Dataset extract START

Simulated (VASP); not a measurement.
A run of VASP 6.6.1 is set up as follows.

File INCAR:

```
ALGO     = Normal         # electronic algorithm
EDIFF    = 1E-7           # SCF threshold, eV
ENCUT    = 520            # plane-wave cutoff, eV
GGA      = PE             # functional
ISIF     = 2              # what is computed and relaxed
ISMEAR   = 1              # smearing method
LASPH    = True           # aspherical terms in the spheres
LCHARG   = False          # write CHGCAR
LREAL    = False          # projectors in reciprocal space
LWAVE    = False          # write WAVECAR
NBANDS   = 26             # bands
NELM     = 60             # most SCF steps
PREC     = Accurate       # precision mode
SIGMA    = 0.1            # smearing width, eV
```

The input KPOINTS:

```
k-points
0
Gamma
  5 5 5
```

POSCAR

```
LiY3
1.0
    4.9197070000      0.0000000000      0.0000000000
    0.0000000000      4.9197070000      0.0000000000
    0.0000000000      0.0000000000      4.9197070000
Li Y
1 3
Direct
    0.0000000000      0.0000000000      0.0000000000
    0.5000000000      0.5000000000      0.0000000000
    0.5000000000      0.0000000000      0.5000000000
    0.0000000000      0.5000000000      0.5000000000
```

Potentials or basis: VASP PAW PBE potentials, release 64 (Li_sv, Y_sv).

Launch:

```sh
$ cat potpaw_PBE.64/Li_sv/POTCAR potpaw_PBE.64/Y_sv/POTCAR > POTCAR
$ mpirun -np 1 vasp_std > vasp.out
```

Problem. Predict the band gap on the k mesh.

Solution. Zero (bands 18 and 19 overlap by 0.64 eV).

Dataset extract END

■ **Activity**:
Starting with the first line of the records above, give back each line exactly until the line with "Problem. Predict the band gap on the k mesh." has been given as well.

■ **Task response**:
Simulated (VASP); not a measurement.
A run of VASP 6.6.1 is set up as follows.

File INCAR:

```
ALGO     = Normal         # electronic algorithm
EDIFF    = 1E-7           # SCF threshold, eV
ENCUT    = 520            # plane-wave cutoff, eV
GGA      = PE             # functional
ISIF     = 2              # what is computed and relaxed
ISMEAR   = 1              # smearing method
LASPH    = True           # aspherical terms in the spheres
LCHARG   = False          # write CHGCAR
LREAL    = False          # projectors in reciprocal space
LWAVE    = False          # write WAVECAR
NBANDS   = 26             # bands
NELM     = 60             # most SCF steps
PREC     = Accurate       # precision mode
SIGMA    = 0.1            # smearing width, eV
```

The input KPOINTS:

```
k-points
0
Gamma
  5 5 5
```

POSCAR

```
LiY3
1.0
    4.9197070000      0.0000000000      0.0000000000
    0.0000000000      4.9197070000      0.0000000000
    0.0000000000      0.0000000000      4.9197070000
Li Y
1 3
Direct
    0.0000000000      0.0000000000      0.0000000000
    0.5000000000      0.5000000000      0.0000000000
    0.5000000000      0.0000000000      0.5000000000
    0.0000000000      0.5000000000      0.5000000000
```

Potentials or basis: VASP PAW PBE potentials, release 64 (Li_sv, Y_sv).

Launch:

```sh
$ cat potpaw_PBE.64/Li_sv/POTCAR potpaw_PBE.64/Y_sv/POTCAR > POTCAR
$ mpirun -np 1 vasp_std > vasp.out
```

Problem. Predict the band gap on the k mesh.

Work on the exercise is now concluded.